> **WORK TASK**: Your answer should consist of the complete listing, repeated verbatim.

> **RECORD EXCERPTS**:
┌──

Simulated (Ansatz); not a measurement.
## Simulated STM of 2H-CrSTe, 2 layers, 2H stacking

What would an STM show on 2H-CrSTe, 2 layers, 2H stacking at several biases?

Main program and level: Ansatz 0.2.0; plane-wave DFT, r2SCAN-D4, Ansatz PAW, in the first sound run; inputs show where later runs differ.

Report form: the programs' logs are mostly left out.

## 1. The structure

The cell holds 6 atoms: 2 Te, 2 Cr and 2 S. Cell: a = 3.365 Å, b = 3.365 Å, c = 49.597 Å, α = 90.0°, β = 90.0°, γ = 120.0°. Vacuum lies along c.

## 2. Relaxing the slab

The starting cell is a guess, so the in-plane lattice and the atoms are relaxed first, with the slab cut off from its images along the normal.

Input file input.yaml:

└──

> **TASK RESULT**:
Simulated (Ansatz); not a measurement.
## Simulated STM of 2H-CrSTe, 2 layers, 2H stacking

What would an STM show on 2H-CrSTe, 2 layers, 2H stacking at several biases?

Main program and level: Ansatz 0.2.0; plane-wave DFT, r2SCAN-D4, Ansatz PAW, in the first sound run; inputs show where later runs differ.

Report form: the programs' logs are mostly left out.

## 1. The structure

The cell holds 6 atoms: 2 Te, 2 Cr and 2 S. Cell: a = 3.365 Å, b = 3.365 Å, c = 49.597 Å, α = 90.0°, β = 90.0°, γ = 120.0°. Vacuum lies along c.

## 2. Relaxing the slab

The starting cell is a guess, so the in-plane lattice and the atoms are relaxed first, with the slab cut off from its images along the normal.

Input file input.yaml:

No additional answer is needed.